■ Action item:
The records are to be repeated in full. Every line must match.

#### Excerpted data

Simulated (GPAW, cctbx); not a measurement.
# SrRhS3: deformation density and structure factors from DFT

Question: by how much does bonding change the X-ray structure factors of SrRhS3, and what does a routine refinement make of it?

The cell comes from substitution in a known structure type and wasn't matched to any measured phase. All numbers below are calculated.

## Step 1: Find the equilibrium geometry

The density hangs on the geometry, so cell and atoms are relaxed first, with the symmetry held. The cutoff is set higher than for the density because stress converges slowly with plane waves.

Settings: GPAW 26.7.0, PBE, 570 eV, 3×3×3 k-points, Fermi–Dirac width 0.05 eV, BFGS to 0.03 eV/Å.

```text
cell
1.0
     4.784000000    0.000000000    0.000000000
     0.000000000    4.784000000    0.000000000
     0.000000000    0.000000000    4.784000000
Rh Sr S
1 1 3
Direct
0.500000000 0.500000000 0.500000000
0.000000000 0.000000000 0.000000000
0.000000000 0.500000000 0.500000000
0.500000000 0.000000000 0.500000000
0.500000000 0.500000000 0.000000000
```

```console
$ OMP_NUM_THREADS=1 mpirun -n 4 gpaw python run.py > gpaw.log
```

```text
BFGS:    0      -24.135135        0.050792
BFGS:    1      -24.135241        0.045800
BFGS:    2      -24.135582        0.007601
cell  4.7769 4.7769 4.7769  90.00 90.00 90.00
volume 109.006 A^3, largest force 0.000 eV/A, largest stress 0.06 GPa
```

########

■ Your solution:
Simulated (GPAW, cctbx); not a measurement.
# SrRhS3: deformation density and structure factors from DFT

Question: by how much does bonding change the X-ray structure factors of SrRhS3, and what does a routine refinement make of it?

The cell comes from substitution in a known structure type and wasn't matched to any measured phase. All numbers below are calculated.

## Step 1: Find the equilibrium geometry

The density hangs on the geometry, so cell and atoms are relaxed first, with the symmetry held. The cutoff is set higher than for the density because stress converges slowly with plane waves.

Settings: GPAW 26.7.0, PBE, 570 eV, 3×3×3 k-points, Fermi–Dirac width 0.05 eV, BFGS to 0.03 eV/Å.

```text
cell
1.0
     4.784000000    0.000000000    0.000000000
     0.000000000    4.784000000    0.000000000
     0.000000000    0.000000000    4.784000000
Rh Sr S
1 1 3
Direct
0.500000000 0.500000000 0.500000000
0.000000000 0.000000000 0.000000000
0.000000000 0.500000000 0.500000000
0.500000000 0.000000000 0.500000000
0.500000000 0.500000000 0.000000000
```

```console
$ OMP_NUM_THREADS=1 mpirun -n 4 gpaw python run.py > gpaw.log
```

```text
BFGS:    0      -24.135135        0.050792
BFGS:    1      -24.135241        0.045800
BFGS:    2      -24.135582        0.007601
cell  4.7769 4.7769 4.7769  90.00 90.00 90.00
volume 109.006 A^3, largest force 0.000 eV/A, largest stress 0.06 GPa
```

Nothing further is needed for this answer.